LISTED ENTRIES |
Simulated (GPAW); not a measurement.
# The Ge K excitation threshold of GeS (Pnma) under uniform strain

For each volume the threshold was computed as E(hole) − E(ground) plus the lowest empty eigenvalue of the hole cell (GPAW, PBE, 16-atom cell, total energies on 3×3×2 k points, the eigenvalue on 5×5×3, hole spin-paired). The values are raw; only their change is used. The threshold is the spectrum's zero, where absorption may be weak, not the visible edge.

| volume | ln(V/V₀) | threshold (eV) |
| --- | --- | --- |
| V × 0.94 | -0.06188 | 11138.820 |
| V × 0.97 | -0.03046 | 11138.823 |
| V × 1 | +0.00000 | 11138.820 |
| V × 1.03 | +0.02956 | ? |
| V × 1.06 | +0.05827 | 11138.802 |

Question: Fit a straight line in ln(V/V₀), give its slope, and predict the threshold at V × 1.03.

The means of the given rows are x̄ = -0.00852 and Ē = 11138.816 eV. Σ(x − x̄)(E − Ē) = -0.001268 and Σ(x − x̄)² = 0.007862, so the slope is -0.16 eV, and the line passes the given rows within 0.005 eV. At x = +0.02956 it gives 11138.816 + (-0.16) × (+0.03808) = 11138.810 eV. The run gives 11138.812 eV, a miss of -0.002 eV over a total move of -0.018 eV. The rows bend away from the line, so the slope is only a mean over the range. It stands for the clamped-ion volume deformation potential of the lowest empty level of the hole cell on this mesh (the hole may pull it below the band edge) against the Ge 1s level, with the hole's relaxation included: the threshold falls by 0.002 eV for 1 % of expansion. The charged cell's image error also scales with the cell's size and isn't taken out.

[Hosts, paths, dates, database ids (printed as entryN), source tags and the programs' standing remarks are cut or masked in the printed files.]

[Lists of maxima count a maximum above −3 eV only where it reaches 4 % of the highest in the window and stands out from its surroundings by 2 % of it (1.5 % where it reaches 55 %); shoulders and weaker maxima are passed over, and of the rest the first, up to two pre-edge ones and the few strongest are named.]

WORK REQUEST | Give back every line from the beginning of the records through the line holding "Question: Fit a", exactly as it reads, and leave out the rest.

TASK SOLUTION |
Simulated (GPAW); not a measurement.
# The Ge K excitation threshold of GeS (Pnma) under uniform strain

For each volume the threshold was computed as E(hole) − E(ground) plus the lowest empty eigenvalue of the hole cell (GPAW, PBE, 16-atom cell, total energies on 3×3×2 k points, the eigenvalue on 5×5×3, hole spin-paired). The values are raw; only their change is used. The threshold is the spectrum's zero, where absorption may be weak, not the visible edge.

| volume | ln(V/V₀) | threshold (eV) |
| --- | --- | --- |
| V × 0.94 | -0.06188 | 11138.820 |
| V × 0.97 | -0.03046 | 11138.823 |
| V × 1 | +0.00000 | 11138.820 |
| V × 1.03 | +0.02956 | ? |
| V × 1.06 | +0.05827 | 11138.802 |

Question: Fit a straight line in ln(V/V₀), give its slope, and predict the threshold at V × 1.03.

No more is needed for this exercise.